**Activity**
Below are some records. Return exactly the lines from the one containing "-6.8 | none |" through the one containing "6.74, -6.74 |", both included, and only those.

**Source information**
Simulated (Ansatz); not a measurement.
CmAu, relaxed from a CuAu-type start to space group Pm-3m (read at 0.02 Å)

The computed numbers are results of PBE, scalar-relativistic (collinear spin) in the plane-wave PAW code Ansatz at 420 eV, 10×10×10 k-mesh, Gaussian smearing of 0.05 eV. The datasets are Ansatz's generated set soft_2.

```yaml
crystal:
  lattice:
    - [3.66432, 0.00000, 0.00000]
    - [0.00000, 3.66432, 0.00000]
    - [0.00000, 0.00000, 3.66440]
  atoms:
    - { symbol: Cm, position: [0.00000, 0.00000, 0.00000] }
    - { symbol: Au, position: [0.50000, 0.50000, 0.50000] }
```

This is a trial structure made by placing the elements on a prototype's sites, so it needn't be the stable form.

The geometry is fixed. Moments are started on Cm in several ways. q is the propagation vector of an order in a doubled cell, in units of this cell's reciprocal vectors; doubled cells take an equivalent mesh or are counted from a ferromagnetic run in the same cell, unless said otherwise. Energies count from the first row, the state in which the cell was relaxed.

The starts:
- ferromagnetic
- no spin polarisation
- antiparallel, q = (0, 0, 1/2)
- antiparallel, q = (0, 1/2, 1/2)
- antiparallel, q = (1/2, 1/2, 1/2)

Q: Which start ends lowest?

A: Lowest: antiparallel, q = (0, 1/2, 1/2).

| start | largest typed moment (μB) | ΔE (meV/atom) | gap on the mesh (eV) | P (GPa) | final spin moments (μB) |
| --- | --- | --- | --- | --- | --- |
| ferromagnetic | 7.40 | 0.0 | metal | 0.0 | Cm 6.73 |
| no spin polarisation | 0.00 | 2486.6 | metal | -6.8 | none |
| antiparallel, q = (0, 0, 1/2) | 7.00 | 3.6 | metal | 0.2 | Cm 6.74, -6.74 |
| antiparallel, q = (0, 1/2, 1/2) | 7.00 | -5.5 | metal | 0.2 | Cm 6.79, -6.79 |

**Task response**
| no spin polarisation | 0.00 | 2486.6 | metal | -6.8 | none |
| antiparallel, q = (0, 0, 1/2) | 7.00 | 3.6 | metal | 0.2 | Cm 6.74, -6.74 |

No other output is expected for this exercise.